Stopping at the line that holds "Still holding for", repeat the lines below exactly, starting from the very first and including that final line.

Content starts

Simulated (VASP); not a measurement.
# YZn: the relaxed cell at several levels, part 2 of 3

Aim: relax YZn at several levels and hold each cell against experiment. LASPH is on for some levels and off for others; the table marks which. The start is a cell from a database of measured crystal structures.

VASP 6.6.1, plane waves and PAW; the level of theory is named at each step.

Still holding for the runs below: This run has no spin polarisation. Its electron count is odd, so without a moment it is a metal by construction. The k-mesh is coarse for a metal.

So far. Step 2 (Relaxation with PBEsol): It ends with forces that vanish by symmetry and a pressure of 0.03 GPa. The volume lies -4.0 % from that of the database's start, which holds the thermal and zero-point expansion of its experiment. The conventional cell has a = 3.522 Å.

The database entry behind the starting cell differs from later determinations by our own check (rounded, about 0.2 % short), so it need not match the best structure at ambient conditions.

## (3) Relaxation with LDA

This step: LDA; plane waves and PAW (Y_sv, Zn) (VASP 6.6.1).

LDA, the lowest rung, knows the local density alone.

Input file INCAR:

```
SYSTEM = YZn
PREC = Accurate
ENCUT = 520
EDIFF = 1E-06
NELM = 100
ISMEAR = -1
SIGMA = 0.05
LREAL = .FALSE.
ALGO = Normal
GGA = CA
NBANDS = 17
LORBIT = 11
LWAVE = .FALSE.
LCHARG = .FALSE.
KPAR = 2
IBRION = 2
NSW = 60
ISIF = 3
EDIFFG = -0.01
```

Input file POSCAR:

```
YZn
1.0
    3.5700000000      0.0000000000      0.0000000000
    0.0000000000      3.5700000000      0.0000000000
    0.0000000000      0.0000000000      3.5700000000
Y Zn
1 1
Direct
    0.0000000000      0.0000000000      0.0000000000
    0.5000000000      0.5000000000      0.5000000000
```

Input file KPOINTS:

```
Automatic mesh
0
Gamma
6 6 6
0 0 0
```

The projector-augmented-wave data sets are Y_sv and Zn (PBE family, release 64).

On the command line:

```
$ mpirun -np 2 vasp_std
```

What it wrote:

Content ends

• **SOLUTION**:
Simulated (VASP); not a measurement.
# YZn: the relaxed cell at several levels, part 2 of 3

Aim: relax YZn at several levels and hold each cell against experiment. LASPH is on for some levels and off for others; the table marks which. The start is a cell from a database of measured crystal structures.

VASP 6.6.1, plane waves and PAW; the level of theory is named at each step.

Still holding for the runs below: This run has no spin polarisation. Its electron count is odd, so without a moment it is a metal by construction. The k-mesh is coarse for a metal.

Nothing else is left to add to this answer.